+++ EXTRACTED ENTRIES +++

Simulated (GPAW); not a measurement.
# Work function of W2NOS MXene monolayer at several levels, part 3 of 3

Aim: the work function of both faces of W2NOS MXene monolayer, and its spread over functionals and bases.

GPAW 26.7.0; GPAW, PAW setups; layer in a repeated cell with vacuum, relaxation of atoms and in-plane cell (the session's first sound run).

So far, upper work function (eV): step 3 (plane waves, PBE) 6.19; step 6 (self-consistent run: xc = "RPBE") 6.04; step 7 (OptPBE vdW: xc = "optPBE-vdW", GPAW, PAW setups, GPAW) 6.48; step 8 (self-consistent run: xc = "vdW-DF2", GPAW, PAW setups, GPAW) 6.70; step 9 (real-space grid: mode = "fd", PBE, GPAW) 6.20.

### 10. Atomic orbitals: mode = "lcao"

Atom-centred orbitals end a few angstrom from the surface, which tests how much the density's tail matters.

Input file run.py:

+++

# EXERCISE
Transcribe the entire listing without a single omission.

# WRITTEN ANSWER
Simulated (GPAW); not a measurement.
# Work function of W2NOS MXene monolayer at several levels, part 3 of 3

Aim: the work function of both faces of W2NOS MXene monolayer, and its spread over functionals and bases.

GPAW 26.7.0; GPAW, PAW setups; layer in a repeated cell with vacuum, relaxation of atoms and in-plane cell (the session's first sound run).

So far, upper work function (eV): step 3 (plane waves, PBE) 6.19; step 6 (self-consistent run: xc = "RPBE") 6.04; step 7 (OptPBE vdW: xc = "optPBE-vdW", GPAW, PAW setups, GPAW) 6.48; step 8 (self-consistent run: xc = "vdW-DF2", GPAW, PAW setups, GPAW) 6.70; step 9 (real-space grid: mode = "fd", PBE, GPAW) 6.20.

### 10. Atomic orbitals: mode = "lcao"

Atom-centred orbitals end a few angstrom from the surface, which tests how much the density's tail matters.

Input file run.py:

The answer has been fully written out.